● ASSIGNED TASK:
Please quote exactly the opening lines of the data, from the first line to the one where "1 further run" appears.

● LISTED RECORDS:
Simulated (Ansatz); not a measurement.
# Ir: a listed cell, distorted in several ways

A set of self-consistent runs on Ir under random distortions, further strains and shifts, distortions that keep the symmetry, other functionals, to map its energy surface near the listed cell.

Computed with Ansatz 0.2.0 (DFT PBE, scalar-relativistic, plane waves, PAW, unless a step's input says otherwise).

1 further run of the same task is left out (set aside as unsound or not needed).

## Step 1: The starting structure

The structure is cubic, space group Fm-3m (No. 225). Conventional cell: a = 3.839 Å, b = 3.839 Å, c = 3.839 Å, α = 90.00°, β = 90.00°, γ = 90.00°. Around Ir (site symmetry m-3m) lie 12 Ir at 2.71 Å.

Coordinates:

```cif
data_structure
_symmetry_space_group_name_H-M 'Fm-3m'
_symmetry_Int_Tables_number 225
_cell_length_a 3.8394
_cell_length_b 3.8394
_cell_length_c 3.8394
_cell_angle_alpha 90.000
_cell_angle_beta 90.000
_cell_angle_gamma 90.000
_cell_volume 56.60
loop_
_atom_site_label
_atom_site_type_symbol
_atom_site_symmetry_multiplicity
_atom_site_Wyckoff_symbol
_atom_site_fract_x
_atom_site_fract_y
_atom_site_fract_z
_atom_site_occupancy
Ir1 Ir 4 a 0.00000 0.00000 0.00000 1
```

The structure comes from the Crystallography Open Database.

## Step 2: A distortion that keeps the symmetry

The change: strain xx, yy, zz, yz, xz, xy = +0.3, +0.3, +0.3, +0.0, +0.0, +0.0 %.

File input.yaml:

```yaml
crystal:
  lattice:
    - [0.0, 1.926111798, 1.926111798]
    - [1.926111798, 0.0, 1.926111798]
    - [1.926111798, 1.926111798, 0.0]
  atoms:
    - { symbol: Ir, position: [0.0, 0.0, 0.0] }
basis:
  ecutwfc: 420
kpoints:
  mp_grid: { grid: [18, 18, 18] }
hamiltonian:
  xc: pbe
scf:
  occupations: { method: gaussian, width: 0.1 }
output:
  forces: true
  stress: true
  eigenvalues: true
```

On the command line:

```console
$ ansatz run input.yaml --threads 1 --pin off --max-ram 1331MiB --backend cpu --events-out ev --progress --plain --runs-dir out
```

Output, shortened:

● REPLY:
Simulated (Ansatz); not a measurement.
# Ir: a listed cell, distorted in several ways

A set of self-consistent runs on Ir under random distortions, further strains and shifts, distortions that keep the symmetry, other functionals, to map its energy surface near the listed cell.

Computed with Ansatz 0.2.0 (DFT PBE, scalar-relativistic, plane waves, PAW, unless a step's input says otherwise).

1 further run of the same task is left out (set aside as unsound or not needed).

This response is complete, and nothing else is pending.